#### [Required action]
Write all of the entries out again exactly.

#### [Supplied entries]
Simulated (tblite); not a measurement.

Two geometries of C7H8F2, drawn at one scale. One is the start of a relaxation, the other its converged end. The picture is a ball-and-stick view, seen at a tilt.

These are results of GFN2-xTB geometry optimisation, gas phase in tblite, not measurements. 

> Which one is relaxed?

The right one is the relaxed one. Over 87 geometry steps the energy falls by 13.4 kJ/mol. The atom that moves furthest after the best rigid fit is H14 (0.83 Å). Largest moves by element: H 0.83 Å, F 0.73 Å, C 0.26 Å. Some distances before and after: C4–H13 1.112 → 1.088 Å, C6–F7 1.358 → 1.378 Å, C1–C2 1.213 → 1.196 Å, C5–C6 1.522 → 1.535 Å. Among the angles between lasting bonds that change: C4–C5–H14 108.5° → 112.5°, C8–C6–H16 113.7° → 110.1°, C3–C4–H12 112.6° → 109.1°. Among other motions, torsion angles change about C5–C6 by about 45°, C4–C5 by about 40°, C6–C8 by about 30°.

#### [Exercise output]
Simulated (tblite); not a measurement.

Two geometries of C7H8F2, drawn at one scale. One is the start of a relaxation, the other its converged end. The picture is a ball-and-stick view, seen at a tilt.

These are results of GFN2-xTB geometry optimisation, gas phase in tblite, not measurements. 

> Which one is relaxed?

The right one is the relaxed one. Over 87 geometry steps the energy falls by 13.4 kJ/mol. The atom that moves furthest after the best rigid fit is H14 (0.83 Å). Largest moves by element: H 0.83 Å, F 0.73 Å, C 0.26 Å. Some distances before and after: C4–H13 1.112 → 1.088 Å, C6–F7 1.358 → 1.378 Å, C1–C2 1.213 → 1.196 Å, C5–C6 1.522 → 1.535 Å. Among the angles between lasting bonds that change: C4–C5–H14 108.5° → 112.5°, C8–C6–H16 113.7° → 110.1°, C3–C4–H12 112.6° → 109.1°. Among other motions, torsion angles change about C5–C6 by about 45°, C4–C5 by about 40°, C6–C8 by about 30°.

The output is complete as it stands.